*** Opening Source data ***

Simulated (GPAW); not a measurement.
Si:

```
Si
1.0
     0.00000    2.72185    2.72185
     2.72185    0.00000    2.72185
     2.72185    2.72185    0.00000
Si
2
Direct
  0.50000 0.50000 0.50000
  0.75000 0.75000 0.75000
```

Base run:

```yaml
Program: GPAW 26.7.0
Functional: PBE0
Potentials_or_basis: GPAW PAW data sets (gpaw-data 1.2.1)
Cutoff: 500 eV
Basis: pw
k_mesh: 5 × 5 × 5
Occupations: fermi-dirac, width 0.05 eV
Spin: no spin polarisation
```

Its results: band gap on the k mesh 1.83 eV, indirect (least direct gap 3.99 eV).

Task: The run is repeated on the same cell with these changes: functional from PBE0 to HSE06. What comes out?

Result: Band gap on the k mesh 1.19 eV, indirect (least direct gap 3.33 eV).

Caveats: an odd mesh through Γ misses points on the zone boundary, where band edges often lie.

*** Closing Source data ***

### [Work item]
Transcribe the listing above exactly as shown.

### [Exercise output]
Simulated (GPAW); not a measurement.
Si:

```
Si
1.0
     0.00000    2.72185    2.72185
     2.72185    0.00000    2.72185
     2.72185    2.72185    0.00000
Si
2
Direct
  0.50000 0.50000 0.50000
  0.75000 0.75000 0.75000
```

Base run:

```yaml
Program: GPAW 26.7.0
Functional: PBE0
Potentials_or_basis: GPAW PAW data sets (gpaw-data 1.2.1)
Cutoff: 500 eV
Basis: pw
k_mesh: 5 × 5 × 5
Occupations: fermi-dirac, width 0.05 eV
Spin: no spin polarisation
```

Its results: band gap on the k mesh 1.83 eV, indirect (least direct gap 3.99 eV).

Task: The run is repeated on the same cell with these changes: functional from PBE0 to HSE06. What comes out?

Result: Band gap on the k mesh 1.19 eV, indirect (least direct gap 3.33 eV).

Caveats: an odd mesh through Γ misses points on the zone boundary, where band edges often lie.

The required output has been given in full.